== Work task ==
Repeat the data exactly, please.

== Data extracts ==
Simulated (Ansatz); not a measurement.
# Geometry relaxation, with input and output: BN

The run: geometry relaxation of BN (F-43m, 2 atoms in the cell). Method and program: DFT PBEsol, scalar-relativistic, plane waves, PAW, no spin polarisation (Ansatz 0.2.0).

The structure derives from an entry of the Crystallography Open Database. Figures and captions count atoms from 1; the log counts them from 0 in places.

== Answer area ==
Simulated (Ansatz); not a measurement.
# Geometry relaxation, with input and output: BN

The run: geometry relaxation of BN (F-43m, 2 atoms in the cell). Method and program: DFT PBEsol, scalar-relativistic, plane waves, PAW, no spin polarisation (Ansatz 0.2.0).

The structure derives from an entry of the Crystallography Open Database. Figures and captions count atoms from 1; the log counts them from 0 in places.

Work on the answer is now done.